# Material shown:
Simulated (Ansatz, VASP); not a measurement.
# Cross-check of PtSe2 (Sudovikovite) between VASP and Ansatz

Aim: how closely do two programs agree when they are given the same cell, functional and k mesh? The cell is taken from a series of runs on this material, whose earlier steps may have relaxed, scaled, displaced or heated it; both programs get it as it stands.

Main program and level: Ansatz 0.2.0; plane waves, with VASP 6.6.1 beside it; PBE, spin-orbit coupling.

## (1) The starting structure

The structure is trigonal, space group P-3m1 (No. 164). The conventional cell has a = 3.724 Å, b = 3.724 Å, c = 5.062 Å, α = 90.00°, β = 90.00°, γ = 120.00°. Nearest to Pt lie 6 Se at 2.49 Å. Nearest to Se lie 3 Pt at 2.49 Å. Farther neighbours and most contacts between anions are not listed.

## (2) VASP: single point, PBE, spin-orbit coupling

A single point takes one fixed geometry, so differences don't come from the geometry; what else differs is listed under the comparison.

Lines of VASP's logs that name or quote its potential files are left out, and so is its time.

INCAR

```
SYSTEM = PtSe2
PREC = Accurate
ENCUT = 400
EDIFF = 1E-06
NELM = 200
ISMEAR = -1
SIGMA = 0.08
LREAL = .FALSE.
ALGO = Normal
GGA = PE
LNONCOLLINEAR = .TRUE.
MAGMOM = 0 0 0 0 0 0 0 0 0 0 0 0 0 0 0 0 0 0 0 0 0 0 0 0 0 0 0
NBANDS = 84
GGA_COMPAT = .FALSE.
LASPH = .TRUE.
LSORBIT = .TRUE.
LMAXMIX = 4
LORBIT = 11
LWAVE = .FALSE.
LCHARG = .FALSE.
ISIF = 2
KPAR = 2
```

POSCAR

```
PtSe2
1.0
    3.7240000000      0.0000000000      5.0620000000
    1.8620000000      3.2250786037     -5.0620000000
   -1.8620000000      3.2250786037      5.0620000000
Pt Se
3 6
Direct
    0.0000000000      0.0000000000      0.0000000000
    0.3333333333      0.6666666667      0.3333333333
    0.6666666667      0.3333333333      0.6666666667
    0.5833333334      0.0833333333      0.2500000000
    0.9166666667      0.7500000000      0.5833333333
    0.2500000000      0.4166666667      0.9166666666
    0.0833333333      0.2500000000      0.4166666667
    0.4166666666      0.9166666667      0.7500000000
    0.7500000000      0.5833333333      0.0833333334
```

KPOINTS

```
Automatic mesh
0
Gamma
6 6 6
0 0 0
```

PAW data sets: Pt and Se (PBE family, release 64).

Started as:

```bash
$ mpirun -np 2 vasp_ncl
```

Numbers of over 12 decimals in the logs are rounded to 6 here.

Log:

# Work task:
Take the listing from its first line to the line containing "## (1) The starting structure". Reproduce those lines exactly and nothing else.

# Task output:
Simulated (Ansatz, VASP); not a measurement.
# Cross-check of PtSe2 (Sudovikovite) between VASP and Ansatz

Aim: how closely do two programs agree when they are given the same cell, functional and k mesh? The cell is taken from a series of runs on this material, whose earlier steps may have relaxed, scaled, displaced or heated it; both programs get it as it stands.

Main program and level: Ansatz 0.2.0; plane waves, with VASP 6.6.1 beside it; PBE, spin-orbit coupling.

## (1) The starting structure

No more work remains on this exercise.